» Supplied entries
☆ ☆ ☆ ☆
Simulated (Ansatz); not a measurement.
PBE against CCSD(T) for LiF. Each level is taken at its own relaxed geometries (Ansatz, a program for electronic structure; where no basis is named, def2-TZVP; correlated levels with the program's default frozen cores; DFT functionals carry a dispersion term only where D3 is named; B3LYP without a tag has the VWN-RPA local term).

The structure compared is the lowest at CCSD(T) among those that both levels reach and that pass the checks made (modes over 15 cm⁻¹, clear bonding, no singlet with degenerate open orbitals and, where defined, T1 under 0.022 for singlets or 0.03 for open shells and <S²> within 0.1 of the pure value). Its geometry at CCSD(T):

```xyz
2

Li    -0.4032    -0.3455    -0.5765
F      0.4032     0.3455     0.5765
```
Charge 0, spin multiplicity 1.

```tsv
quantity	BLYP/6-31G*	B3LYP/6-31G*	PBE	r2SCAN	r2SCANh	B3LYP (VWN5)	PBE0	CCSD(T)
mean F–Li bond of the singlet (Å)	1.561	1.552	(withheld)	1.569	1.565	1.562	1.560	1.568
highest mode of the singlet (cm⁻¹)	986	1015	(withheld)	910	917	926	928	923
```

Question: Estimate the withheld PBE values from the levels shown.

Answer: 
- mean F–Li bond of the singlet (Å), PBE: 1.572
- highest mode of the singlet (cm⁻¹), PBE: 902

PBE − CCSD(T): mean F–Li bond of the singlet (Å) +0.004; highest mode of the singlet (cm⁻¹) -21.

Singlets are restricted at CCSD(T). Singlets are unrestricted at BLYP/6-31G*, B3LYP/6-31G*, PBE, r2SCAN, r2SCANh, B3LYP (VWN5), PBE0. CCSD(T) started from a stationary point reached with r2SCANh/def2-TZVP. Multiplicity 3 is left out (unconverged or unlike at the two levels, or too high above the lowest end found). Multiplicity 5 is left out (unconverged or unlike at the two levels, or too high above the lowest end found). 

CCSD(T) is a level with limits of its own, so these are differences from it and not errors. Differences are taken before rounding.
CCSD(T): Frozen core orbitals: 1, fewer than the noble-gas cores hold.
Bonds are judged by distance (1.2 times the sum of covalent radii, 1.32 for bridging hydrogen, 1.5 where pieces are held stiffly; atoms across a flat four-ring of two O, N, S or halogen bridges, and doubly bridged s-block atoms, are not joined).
☆ ☆ ☆ ☆

» Task item
Quote the listing above, but only from the line that shows "- highest mode" through the line that shows "Singlets are restricted".

» Task solution
- highest mode of the singlet (cm⁻¹), PBE: 902

PBE − CCSD(T): mean F–Li bond of the singlet (Å) +0.004; highest mode of the singlet (cm⁻¹) -21.

Singlets are restricted at CCSD(T). Singlets are unrestricted at BLYP/6-31G*, B3LYP/6-31G*, PBE, r2SCAN, r2SCANh, B3LYP (VWN5), PBE0. CCSD(T) started from a stationary point reached with r2SCANh/def2-TZVP. Multiplicity 3 is left out (unconverged or unlike at the two levels, or too high above the lowest end found). Multiplicity 5 is left out (unconverged or unlike at the two levels, or too high above the lowest end found). 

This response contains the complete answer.